ACTIVITY: The expected output is the complete listing, copied exactly.

DATASET:
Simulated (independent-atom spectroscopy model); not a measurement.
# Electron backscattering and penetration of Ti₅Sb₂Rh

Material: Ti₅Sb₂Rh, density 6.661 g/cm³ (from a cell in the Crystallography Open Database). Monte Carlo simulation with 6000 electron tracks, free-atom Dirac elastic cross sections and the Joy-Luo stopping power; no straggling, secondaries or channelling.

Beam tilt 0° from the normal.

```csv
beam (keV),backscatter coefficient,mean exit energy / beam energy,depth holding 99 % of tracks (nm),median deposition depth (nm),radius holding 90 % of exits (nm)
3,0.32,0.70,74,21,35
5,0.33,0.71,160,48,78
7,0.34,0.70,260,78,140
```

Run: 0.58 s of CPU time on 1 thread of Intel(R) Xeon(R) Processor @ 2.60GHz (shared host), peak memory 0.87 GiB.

REPLY:
Simulated (independent-atom spectroscopy model); not a measurement.
# Electron backscattering and penetration of Ti₅Sb₂Rh

Material: Ti₅Sb₂Rh, density 6.661 g/cm³ (from a cell in the Crystallography Open Database). Monte Carlo simulation with 6000 electron tracks, free-atom Dirac elastic cross sections and the Joy-Luo stopping power; no straggling, secondaries or channelling.

Beam tilt 0° from the normal.

```csv
beam (keV),backscatter coefficient,mean exit energy / beam energy,depth holding 99 % of tracks (nm),median deposition depth (nm),radius holding 90 % of exits (nm)
3,0.32,0.70,74,21,35
5,0.33,0.71,160,48,78
7,0.34,0.70,260,78,140
```

Run: 0.58 s of CPU time on 1 thread of Intel(R) Xeon(R) Processor @ 2.60GHz (shared host), peak memory 0.87 GiB.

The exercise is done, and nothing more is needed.